- Action item:
Set down every record exactly as it appears.

- Records provided:
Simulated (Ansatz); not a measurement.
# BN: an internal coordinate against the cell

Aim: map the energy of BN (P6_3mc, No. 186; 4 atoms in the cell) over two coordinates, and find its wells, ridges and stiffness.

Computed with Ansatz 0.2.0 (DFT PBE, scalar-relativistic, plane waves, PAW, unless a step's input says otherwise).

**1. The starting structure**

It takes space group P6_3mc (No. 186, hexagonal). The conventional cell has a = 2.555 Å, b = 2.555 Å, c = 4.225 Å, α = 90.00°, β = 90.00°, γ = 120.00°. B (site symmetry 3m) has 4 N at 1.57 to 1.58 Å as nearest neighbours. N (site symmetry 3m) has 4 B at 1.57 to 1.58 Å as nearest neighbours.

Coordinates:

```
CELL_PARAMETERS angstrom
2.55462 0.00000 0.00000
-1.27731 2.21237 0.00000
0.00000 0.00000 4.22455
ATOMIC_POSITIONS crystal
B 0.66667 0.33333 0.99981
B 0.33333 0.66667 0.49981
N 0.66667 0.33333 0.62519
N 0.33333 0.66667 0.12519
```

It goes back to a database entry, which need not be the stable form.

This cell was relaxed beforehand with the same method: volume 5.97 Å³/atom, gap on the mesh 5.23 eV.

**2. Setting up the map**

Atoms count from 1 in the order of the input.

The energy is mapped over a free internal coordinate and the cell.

- Answer box:
Simulated (Ansatz); not a measurement.
# BN: an internal coordinate against the cell

Aim: map the energy of BN (P6_3mc, No. 186; 4 atoms in the cell) over two coordinates, and find its wells, ridges and stiffness.

Computed with Ansatz 0.2.0 (DFT PBE, scalar-relativistic, plane waves, PAW, unless a step's input says otherwise).

**1. The starting structure**

It takes space group P6_3mc (No. 186, hexagonal). The conventional cell has a = 2.555 Å, b = 2.555 Å, c = 4.225 Å, α = 90.00°, β = 90.00°, γ = 120.00°. B (site symmetry 3m) has 4 N at 1.57 to 1.58 Å as nearest neighbours. N (site symmetry 3m) has 4 B at 1.57 to 1.58 Å as nearest neighbours.

Coordinates:

```
CELL_PARAMETERS angstrom
2.55462 0.00000 0.00000
-1.27731 2.21237 0.00000
0.00000 0.00000 4.22455
ATOMIC_POSITIONS crystal
B 0.66667 0.33333 0.99981
B 0.33333 0.66667 0.49981
N 0.66667 0.33333 0.62519
N 0.33333 0.66667 0.12519
```

It goes back to a database entry, which need not be the stable form.

This cell was relaxed beforehand with the same method: volume 5.97 Å³/atom, gap on the mesh 5.23 eV.

**2. Setting up the map**

Atoms count from 1 in the order of the input.

The energy is mapped over a free internal coordinate and the cell.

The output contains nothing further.